• **Work instruction**
Extract the complete data exactly as given.

-=-=-

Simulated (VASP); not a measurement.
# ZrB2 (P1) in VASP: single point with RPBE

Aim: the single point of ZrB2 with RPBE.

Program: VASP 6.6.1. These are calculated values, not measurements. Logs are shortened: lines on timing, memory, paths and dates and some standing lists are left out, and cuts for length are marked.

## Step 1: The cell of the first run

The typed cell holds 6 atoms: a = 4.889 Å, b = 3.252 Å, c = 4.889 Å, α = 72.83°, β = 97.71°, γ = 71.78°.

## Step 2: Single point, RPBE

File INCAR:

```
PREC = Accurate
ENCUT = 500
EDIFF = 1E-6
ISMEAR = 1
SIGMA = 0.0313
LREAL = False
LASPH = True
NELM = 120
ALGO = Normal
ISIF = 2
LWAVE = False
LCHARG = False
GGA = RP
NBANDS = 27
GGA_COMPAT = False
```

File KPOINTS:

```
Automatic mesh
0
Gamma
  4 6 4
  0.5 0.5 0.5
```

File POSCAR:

-=-=-

• **Task answer**
Simulated (VASP); not a measurement.
# ZrB2 (P1) in VASP: single point with RPBE

Aim: the single point of ZrB2 with RPBE.

Program: VASP 6.6.1. These are calculated values, not measurements. Logs are shortened: lines on timing, memory, paths and dates and some standing lists are left out, and cuts for length are marked.

## Step 1: The cell of the first run

The typed cell holds 6 atoms: a = 4.889 Å, b = 3.252 Å, c = 4.889 Å, α = 72.83°, β = 97.71°, γ = 71.78°.

## Step 2: Single point, RPBE

File INCAR:

```
PREC = Accurate
ENCUT = 500
EDIFF = 1E-6
ISMEAR = 1
SIGMA = 0.0313
LREAL = False
LASPH = True
NELM = 120
ALGO = Normal
ISIF = 2
LWAVE = False
LCHARG = False
GGA = RP
NBANDS = 27
GGA_COMPAT = False
```

File KPOINTS:

```
Automatic mesh
0
Gamma
  4 6 4
  0.5 0.5 0.5
```

File POSCAR:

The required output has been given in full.